===== RECORD EXTRACTS =====

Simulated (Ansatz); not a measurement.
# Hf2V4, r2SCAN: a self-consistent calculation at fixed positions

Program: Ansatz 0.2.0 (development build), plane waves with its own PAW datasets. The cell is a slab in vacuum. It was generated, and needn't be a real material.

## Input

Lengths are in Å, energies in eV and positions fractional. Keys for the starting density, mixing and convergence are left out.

=====

__REQUIRED ACTION__. Quote all of the entries exactly as they appear.

__ANSWER SPACE__.
Simulated (Ansatz); not a measurement.
# Hf2V4, r2SCAN: a self-consistent calculation at fixed positions

Program: Ansatz 0.2.0 (development build), plane waves with its own PAW datasets. The cell is a slab in vacuum. It was generated, and needn't be a real material.

## Input

Lengths are in Å, energies in eV and positions fractional. Keys for the starting density, mixing and convergence are left out.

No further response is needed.